Entries shown: Begin

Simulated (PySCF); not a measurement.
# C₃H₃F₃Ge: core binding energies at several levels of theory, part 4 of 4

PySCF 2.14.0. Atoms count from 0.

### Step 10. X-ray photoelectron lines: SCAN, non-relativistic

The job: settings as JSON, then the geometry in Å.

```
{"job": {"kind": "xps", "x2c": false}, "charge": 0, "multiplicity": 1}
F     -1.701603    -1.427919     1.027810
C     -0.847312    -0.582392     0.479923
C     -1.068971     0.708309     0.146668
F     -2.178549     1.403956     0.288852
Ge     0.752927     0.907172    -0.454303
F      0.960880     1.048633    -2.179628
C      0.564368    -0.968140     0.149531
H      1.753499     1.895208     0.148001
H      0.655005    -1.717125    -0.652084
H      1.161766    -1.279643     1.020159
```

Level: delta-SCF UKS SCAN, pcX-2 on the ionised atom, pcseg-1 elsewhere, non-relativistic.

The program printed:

Entries shown: End

■ **Work item**
Starting with the first line of the listing above and ending with the line that holds "Level: delta-SCF UKS", return those lines exactly as written, both included.

■ **Task solution**
Simulated (PySCF); not a measurement.
# C₃H₃F₃Ge: core binding energies at several levels of theory, part 4 of 4

PySCF 2.14.0. Atoms count from 0.

### Step 10. X-ray photoelectron lines: SCAN, non-relativistic

The job: settings as JSON, then the geometry in Å.

```
{"job": {"kind": "xps", "x2c": false}, "charge": 0, "multiplicity": 1}
F     -1.701603    -1.427919     1.027810
C     -0.847312    -0.582392     0.479923
C     -1.068971     0.708309     0.146668
F     -2.178549     1.403956     0.288852
Ge     0.752927     0.907172    -0.454303
F      0.960880     1.048633    -2.179628
C      0.564368    -0.968140     0.149531
H      1.753499     1.895208     0.148001
H      0.655005    -1.717125    -0.652084
H      1.161766    -1.279643     1.020159
```

Level: delta-SCF UKS SCAN, pcX-2 on the ionised atom, pcseg-1 elsewhere, non-relativistic.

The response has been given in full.